------------------------

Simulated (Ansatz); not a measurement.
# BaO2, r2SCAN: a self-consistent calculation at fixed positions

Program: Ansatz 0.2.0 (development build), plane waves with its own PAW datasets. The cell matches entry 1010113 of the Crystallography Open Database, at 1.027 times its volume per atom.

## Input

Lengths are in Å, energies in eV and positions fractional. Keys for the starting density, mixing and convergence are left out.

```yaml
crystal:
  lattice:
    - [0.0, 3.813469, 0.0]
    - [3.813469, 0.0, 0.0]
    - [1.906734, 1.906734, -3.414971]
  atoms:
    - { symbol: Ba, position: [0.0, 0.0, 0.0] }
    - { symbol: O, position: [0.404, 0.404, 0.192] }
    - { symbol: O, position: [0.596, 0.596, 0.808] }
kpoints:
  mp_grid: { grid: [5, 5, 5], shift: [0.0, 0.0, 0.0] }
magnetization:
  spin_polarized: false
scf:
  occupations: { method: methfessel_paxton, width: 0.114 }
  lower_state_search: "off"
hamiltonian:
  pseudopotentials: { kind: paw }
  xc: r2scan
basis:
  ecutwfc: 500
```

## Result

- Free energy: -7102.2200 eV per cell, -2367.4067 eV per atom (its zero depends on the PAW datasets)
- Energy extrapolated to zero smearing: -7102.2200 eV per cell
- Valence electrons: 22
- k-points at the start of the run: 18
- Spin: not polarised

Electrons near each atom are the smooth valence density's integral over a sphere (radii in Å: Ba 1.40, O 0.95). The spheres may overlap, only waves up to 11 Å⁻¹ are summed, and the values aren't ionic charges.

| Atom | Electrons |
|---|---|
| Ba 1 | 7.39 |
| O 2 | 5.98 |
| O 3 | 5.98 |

------------------------

* **WORK REQUEST**: The full listing above is to be given again exactly.

* **REPLY**:
Simulated (Ansatz); not a measurement.
# BaO2, r2SCAN: a self-consistent calculation at fixed positions

Program: Ansatz 0.2.0 (development build), plane waves with its own PAW datasets. The cell matches entry 1010113 of the Crystallography Open Database, at 1.027 times its volume per atom.

## Input

Lengths are in Å, energies in eV and positions fractional. Keys for the starting density, mixing and convergence are left out.

```yaml
crystal:
  lattice:
    - [0.0, 3.813469, 0.0]
    - [3.813469, 0.0, 0.0]
    - [1.906734, 1.906734, -3.414971]
  atoms:
    - { symbol: Ba, position: [0.0, 0.0, 0.0] }
    - { symbol: O, position: [0.404, 0.404, 0.192] }
    - { symbol: O, position: [0.596, 0.596, 0.808] }
kpoints:
  mp_grid: { grid: [5, 5, 5], shift: [0.0, 0.0, 0.0] }
magnetization:
  spin_polarized: false
scf:
  occupations: { method: methfessel_paxton, width: 0.114 }
  lower_state_search: "off"
hamiltonian:
  pseudopotentials: { kind: paw }
  xc: r2scan
basis:
  ecutwfc: 500
```

## Result

- Free energy: -7102.2200 eV per cell, -2367.4067 eV per atom (its zero depends on the PAW datasets)
- Energy extrapolated to zero smearing: -7102.2200 eV per cell
- Valence electrons: 22
- k-points at the start of the run: 18
- Spin: not polarised

Electrons near each atom are the smooth valence density's integral over a sphere (radii in Å: Ba 1.40, O 0.95). The spheres may overlap, only waves up to 11 Å⁻¹ are summed, and the values aren't ionic charges.

| Atom | Electrons |
|---|---|
| Ba 1 | 7.39 |
| O 2 | 5.98 |
| O 3 | 5.98 |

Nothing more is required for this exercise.